## Work order
Each entry is to be transcribed exactly, with nothing added or dropped.

## Given information
━━━━━━━━━━━━━━━━━━━━━━━━━━━━━━
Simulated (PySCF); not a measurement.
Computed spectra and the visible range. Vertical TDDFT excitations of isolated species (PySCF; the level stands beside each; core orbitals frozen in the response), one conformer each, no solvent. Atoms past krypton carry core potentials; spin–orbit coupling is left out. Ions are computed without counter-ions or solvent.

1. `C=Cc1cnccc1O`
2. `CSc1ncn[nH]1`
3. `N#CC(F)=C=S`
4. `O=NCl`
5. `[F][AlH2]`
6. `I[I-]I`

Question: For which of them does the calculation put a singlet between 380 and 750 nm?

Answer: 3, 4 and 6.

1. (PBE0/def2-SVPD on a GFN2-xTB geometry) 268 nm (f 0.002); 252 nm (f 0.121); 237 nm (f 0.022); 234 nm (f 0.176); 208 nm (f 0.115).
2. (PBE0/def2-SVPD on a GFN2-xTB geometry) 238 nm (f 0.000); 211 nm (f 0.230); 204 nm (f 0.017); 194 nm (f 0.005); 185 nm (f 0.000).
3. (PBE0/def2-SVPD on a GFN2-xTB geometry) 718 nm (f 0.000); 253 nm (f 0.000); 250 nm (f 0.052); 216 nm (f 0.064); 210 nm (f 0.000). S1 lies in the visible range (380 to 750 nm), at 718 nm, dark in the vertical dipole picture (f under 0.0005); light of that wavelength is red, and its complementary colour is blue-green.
━━━━━━━━━━━━━━━━━━━━━━━━━━━━━━

## Task solution
Simulated (PySCF); not a measurement.
Computed spectra and the visible range. Vertical TDDFT excitations of isolated species (PySCF; the level stands beside each; core orbitals frozen in the response), one conformer each, no solvent. Atoms past krypton carry core potentials; spin–orbit coupling is left out. Ions are computed without counter-ions or solvent.

1. `C=Cc1cnccc1O`
2. `CSc1ncn[nH]1`
3. `N#CC(F)=C=S`
4. `O=NCl`
5. `[F][AlH2]`
6. `I[I-]I`

Question: For which of them does the calculation put a singlet between 380 and 750 nm?

Answer: 3, 4 and 6.

1. (PBE0/def2-SVPD on a GFN2-xTB geometry) 268 nm (f 0.002); 252 nm (f 0.121); 237 nm (f 0.022); 234 nm (f 0.176); 208 nm (f 0.115).
2. (PBE0/def2-SVPD on a GFN2-xTB geometry) 238 nm (f 0.000); 211 nm (f 0.230); 204 nm (f 0.017); 194 nm (f 0.005); 185 nm (f 0.000).
3. (PBE0/def2-SVPD on a GFN2-xTB geometry) 718 nm (f 0.000); 253 nm (f 0.000); 250 nm (f 0.052); 216 nm (f 0.064); 210 nm (f 0.000). S1 lies in the visible range (380 to 750 nm), at 718 nm, dark in the vertical dipole picture (f under 0.0005); light of that wavelength is red, and its complementary colour is blue-green.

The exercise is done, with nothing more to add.